Retype, without any change, the first line of the records and every line after it through the one containing "Aim: how closely".

-------- Data to examine --------

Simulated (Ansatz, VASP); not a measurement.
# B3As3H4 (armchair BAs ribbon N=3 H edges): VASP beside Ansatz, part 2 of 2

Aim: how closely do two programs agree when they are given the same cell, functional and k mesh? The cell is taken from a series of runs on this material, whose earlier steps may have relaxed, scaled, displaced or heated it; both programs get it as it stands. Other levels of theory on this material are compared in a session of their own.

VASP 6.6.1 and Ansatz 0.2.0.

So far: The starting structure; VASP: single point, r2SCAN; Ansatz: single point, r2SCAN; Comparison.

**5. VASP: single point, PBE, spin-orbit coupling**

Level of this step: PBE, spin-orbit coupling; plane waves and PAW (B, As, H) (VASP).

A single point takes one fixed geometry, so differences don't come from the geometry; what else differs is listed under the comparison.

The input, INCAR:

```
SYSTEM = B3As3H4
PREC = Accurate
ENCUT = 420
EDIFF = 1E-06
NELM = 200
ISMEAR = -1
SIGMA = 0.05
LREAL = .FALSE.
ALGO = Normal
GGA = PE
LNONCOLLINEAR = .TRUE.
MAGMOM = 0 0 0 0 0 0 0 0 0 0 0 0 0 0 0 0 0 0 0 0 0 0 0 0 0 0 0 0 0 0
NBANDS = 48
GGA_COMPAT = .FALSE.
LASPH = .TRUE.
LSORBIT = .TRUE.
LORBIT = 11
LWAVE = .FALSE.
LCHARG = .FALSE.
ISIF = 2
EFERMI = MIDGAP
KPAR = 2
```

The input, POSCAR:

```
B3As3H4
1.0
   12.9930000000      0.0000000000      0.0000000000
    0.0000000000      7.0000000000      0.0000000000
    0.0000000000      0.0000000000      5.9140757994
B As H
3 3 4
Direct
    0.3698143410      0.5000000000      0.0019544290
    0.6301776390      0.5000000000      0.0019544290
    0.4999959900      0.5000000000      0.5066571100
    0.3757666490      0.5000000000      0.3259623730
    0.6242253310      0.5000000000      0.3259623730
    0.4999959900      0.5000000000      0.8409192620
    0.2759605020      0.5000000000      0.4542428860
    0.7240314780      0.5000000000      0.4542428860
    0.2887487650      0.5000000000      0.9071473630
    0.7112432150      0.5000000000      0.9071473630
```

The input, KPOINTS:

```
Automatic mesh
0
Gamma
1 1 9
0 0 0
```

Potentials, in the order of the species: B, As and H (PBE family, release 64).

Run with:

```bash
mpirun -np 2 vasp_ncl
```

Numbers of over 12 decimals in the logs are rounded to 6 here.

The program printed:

--------

### Problem solution
Simulated (Ansatz, VASP); not a measurement.
# B3As3H4 (armchair BAs ribbon N=3 H edges): VASP beside Ansatz, part 2 of 2

Aim: how closely do two programs agree when they are given the same cell, functional and k mesh? The cell is taken from a series of runs on this material, whose earlier steps may have relaxed, scaled, displaced or heated it; both programs get it as it stands. Other levels of theory on this material are compared in a session of their own.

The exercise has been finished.